===== DATA FOR ANALYSIS =====

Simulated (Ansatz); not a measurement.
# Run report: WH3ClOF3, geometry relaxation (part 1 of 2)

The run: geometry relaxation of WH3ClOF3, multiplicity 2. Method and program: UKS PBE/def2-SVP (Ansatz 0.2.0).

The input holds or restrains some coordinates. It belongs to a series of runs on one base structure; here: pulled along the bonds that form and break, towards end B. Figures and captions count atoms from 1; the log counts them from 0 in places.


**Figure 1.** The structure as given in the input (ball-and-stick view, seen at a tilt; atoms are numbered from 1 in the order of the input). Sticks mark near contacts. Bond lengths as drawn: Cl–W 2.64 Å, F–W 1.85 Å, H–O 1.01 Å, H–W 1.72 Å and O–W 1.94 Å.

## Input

=====

Would you repeat all of the entries exactly?

Simulated (Ansatz); not a measurement.
# Run report: WH3ClOF3, geometry relaxation (part 1 of 2)

The run: geometry relaxation of WH3ClOF3, multiplicity 2. Method and program: UKS PBE/def2-SVP (Ansatz 0.2.0).

The input holds or restrains some coordinates. It belongs to a series of runs on one base structure; here: pulled along the bonds that form and break, towards end B. Figures and captions count atoms from 1; the log counts them from 0 in places.


**Figure 1.** The structure as given in the input (ball-and-stick view, seen at a tilt; atoms are numbered from 1 in the order of the input). Sticks mark near contacts. Bond lengths as drawn: Cl–W 2.64 Å, F–W 1.85 Å, H–O 1.01 Å, H–W 1.72 Å and O–W 1.94 Å.

## Input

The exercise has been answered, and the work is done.